═══ INFORMATION SHOWN ═══

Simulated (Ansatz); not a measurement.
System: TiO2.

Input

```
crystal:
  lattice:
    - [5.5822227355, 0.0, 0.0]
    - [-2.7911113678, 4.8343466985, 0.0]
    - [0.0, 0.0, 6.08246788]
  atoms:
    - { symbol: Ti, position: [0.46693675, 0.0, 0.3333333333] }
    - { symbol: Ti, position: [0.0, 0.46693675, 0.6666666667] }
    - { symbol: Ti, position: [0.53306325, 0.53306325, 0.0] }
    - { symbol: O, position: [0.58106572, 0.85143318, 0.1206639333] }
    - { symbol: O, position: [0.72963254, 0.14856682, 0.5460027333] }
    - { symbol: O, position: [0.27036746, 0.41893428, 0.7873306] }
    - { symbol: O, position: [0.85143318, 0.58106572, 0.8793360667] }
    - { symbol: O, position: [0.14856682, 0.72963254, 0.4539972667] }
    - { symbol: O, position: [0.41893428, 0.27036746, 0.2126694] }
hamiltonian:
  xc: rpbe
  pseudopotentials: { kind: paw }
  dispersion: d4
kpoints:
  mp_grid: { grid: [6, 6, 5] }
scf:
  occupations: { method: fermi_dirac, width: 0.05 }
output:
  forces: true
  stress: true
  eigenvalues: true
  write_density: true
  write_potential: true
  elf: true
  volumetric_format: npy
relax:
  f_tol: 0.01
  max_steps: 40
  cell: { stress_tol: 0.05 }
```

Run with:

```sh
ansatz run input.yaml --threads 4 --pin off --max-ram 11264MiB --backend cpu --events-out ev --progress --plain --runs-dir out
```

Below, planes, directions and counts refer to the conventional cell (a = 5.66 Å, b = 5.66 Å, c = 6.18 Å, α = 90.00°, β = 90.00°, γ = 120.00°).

═══

== WORK ORDER ==
All of the material should be set down exactly as it reads.

== REPLY ==
Simulated (Ansatz); not a measurement.
System: TiO2.

Input

```
crystal:
  lattice:
    - [5.5822227355, 0.0, 0.0]
    - [-2.7911113678, 4.8343466985, 0.0]
    - [0.0, 0.0, 6.08246788]
  atoms:
    - { symbol: Ti, position: [0.46693675, 0.0, 0.3333333333] }
    - { symbol: Ti, position: [0.0, 0.46693675, 0.6666666667] }
    - { symbol: Ti, position: [0.53306325, 0.53306325, 0.0] }
    - { symbol: O, position: [0.58106572, 0.85143318, 0.1206639333] }
    - { symbol: O, position: [0.72963254, 0.14856682, 0.5460027333] }
    - { symbol: O, position: [0.27036746, 0.41893428, 0.7873306] }
    - { symbol: O, position: [0.85143318, 0.58106572, 0.8793360667] }
    - { symbol: O, position: [0.14856682, 0.72963254, 0.4539972667] }
    - { symbol: O, position: [0.41893428, 0.27036746, 0.2126694] }
hamiltonian:
  xc: rpbe
  pseudopotentials: { kind: paw }
  dispersion: d4
kpoints:
  mp_grid: { grid: [6, 6, 5] }
scf:
  occupations: { method: fermi_dirac, width: 0.05 }
output:
  forces: true
  stress: true
  eigenvalues: true
  write_density: true
  write_potential: true
  elf: true
  volumetric_format: npy
relax:
  f_tol: 0.01
  max_steps: 40
  cell: { stress_tol: 0.05 }
```

Run with:

```sh
ansatz run input.yaml --threads 4 --pin off --max-ram 11264MiB --backend cpu --events-out ev --progress --plain --runs-dir out
```

Below, planes, directions and counts refer to the conventional cell (a = 5.66 Å, b = 5.66 Å, c = 6.18 Å, α = 90.00°, β = 90.00°, γ = 120.00°).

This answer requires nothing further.